---*---
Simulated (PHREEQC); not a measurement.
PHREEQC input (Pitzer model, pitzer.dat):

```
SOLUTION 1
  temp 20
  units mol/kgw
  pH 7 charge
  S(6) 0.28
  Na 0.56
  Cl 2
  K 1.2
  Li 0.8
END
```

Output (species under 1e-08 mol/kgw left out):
---*---

__Activity__: Give the listing above again in full, exactly as written.

__Exercise output__:
Simulated (PHREEQC); not a measurement.
PHREEQC input (Pitzer model, pitzer.dat):

```
SOLUTION 1
  temp 20
  units mol/kgw
  pH 7 charge
  S(6) 0.28
  Na 0.56
  Cl 2
  K 1.2
  Li 0.8
END
```

Output (species under 1e-08 mol/kgw left out):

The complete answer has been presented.